**Exercise**:
Transcribe the records below line by line, exactly as they read.

**Given entries**:
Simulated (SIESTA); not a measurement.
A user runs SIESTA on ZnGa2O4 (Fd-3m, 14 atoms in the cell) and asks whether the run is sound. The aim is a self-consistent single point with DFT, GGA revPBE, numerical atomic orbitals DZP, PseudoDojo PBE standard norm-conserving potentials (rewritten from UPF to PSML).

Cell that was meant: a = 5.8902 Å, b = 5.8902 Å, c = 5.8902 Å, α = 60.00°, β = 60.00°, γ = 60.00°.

**Task result**:
Simulated (SIESTA); not a measurement.
A user runs SIESTA on ZnGa2O4 (Fd-3m, 14 atoms in the cell) and asks whether the run is sound. The aim is a self-consistent single point with DFT, GGA revPBE, numerical atomic orbitals DZP, PseudoDojo PBE standard norm-conserving potentials (rewritten from UPF to PSML).

Cell that was meant: a = 5.8902 Å, b = 5.8902 Å, c = 5.8902 Å, α = 60.00°, β = 60.00°, γ = 60.00°.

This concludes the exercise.